_Assigned task_.
The expected output is the first line of the data below and every line after it, up to and including the line containing "# Fe6Ti3Sn3, revPBE", each reproduced exactly.

- Opening Delimiter -

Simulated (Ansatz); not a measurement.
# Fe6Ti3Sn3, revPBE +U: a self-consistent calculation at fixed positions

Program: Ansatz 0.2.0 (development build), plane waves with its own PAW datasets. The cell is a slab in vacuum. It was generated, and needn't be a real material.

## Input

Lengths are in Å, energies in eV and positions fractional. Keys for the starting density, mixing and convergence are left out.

- Closing Delimiter -

_Written reply_.
Simulated (Ansatz); not a measurement.
# Fe6Ti3Sn3, revPBE +U: a self-consistent calculation at fixed positions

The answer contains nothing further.